◆ REQUIREMENT: Even if a line seems odd, print it as it is, and include every record.

-- DATA SHOWN follows --

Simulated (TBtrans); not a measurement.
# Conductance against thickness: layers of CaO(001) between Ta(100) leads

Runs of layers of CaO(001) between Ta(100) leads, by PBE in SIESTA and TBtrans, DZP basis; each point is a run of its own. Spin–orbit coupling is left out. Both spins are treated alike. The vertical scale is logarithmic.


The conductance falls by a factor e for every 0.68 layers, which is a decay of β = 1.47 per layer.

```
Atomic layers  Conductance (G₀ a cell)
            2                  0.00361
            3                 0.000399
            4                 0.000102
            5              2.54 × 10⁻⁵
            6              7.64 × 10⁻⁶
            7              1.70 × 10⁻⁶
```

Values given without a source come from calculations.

-- DATA SHOWN concluded --

◆ TASK RESULT:
Simulated (TBtrans); not a measurement.
# Conductance against thickness: layers of CaO(001) between Ta(100) leads

Runs of layers of CaO(001) between Ta(100) leads, by PBE in SIESTA and TBtrans, DZP basis; each point is a run of its own. Spin–orbit coupling is left out. Both spins are treated alike. The vertical scale is logarithmic.


The conductance falls by a factor e for every 0.68 layers, which is a decay of β = 1.47 per layer.

```
Atomic layers  Conductance (G₀ a cell)
            2                  0.00361
            3                 0.000399
            4                 0.000102
            5              2.54 × 10⁻⁵
            6              7.64 × 10⁻⁶
            7              1.70 × 10⁻⁶
```

Values given without a source come from calculations.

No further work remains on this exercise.